· · · ·

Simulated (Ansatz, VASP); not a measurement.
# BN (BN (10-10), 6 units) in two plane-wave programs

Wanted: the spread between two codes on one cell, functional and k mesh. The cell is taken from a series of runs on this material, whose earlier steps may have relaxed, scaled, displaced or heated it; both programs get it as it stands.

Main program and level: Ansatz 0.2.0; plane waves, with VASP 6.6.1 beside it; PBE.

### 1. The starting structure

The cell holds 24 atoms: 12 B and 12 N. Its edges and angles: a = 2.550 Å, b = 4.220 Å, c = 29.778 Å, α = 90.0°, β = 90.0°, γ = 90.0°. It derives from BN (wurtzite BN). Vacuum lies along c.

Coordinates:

· · · ·

# ACTION ITEM
Output only an exact transcription of the lines above from the one with "### 1. The starting structure" up to and including the one with "The cell holds".

# TASK SOLUTION
### 1. The starting structure

The cell holds 24 atoms: 12 B and 12 N. Its edges and angles: a = 2.550 Å, b = 4.220 Å, c = 29.778 Å, α = 90.0°, β = 90.0°, γ = 90.0°. It derives from BN (wurtzite BN). Vacuum lies along c.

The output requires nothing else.